● Entries supplied
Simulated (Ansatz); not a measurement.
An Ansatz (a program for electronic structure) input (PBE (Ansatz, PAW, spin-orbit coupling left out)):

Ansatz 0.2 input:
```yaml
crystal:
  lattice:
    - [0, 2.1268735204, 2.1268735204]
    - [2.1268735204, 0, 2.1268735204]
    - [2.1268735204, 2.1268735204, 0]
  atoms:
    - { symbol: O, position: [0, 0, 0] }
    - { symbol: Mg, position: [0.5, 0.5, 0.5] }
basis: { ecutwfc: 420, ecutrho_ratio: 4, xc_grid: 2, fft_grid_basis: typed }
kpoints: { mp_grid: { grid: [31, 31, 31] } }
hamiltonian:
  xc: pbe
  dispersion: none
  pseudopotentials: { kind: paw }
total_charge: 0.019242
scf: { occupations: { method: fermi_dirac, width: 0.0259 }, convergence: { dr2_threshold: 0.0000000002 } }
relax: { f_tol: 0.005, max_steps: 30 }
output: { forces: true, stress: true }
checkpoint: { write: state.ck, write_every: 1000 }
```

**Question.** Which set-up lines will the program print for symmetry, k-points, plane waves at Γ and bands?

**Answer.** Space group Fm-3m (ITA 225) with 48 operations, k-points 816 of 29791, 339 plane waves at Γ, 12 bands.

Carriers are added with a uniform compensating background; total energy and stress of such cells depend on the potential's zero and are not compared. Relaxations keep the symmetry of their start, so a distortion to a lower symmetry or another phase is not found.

● Action item
Return exactly the lines above from the line that has "Γ and bands?" through the line that has "Γ, 12 bands.", inclusive, and nothing else.

● Answer box
**Question.** Which set-up lines will the program print for symmetry, k-points, plane waves at Γ and bands?

**Answer.** Space group Fm-3m (ITA 225) with 48 operations, k-points 816 of 29791, 339 plane waves at Γ, 12 bands.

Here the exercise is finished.